Supplied records START

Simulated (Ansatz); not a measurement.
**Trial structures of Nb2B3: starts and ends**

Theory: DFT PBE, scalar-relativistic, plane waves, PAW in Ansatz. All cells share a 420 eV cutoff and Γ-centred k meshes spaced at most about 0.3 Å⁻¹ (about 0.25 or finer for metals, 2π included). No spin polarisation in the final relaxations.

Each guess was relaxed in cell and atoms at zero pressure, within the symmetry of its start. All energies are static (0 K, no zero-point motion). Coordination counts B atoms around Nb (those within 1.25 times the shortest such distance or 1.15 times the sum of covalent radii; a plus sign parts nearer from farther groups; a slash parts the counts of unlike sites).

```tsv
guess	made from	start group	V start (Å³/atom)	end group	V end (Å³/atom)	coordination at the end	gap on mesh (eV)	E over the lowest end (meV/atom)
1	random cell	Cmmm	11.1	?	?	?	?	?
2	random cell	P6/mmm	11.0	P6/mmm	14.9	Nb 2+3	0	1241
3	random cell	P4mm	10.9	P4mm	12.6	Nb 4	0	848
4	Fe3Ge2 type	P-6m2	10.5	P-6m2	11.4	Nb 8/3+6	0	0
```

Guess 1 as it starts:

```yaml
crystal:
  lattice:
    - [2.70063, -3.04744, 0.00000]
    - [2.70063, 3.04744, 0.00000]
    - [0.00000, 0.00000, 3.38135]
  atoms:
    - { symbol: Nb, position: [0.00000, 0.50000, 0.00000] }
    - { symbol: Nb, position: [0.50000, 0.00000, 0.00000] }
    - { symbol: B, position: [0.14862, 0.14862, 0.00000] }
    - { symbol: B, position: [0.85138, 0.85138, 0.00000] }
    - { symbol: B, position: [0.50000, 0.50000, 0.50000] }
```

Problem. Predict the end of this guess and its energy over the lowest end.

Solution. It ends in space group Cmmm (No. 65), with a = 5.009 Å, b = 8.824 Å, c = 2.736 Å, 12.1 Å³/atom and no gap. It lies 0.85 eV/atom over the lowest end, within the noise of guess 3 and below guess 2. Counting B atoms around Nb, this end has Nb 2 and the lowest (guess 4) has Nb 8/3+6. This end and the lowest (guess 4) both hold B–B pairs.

Supplied records END

• Work item: Restate, please, word for word the span of records running from the first line to the line bearing "Theory: DFT PBE, scalar-relativistic, plane", both included, and nothing outside it.

• Task answer:
Simulated (Ansatz); not a measurement.
**Trial structures of Nb2B3: starts and ends**

Theory: DFT PBE, scalar-relativistic, plane waves, PAW in Ansatz. All cells share a 420 eV cutoff and Γ-centred k meshes spaced at most about 0.3 Å⁻¹ (about 0.25 or finer for metals, 2π included). No spin polarisation in the final relaxations.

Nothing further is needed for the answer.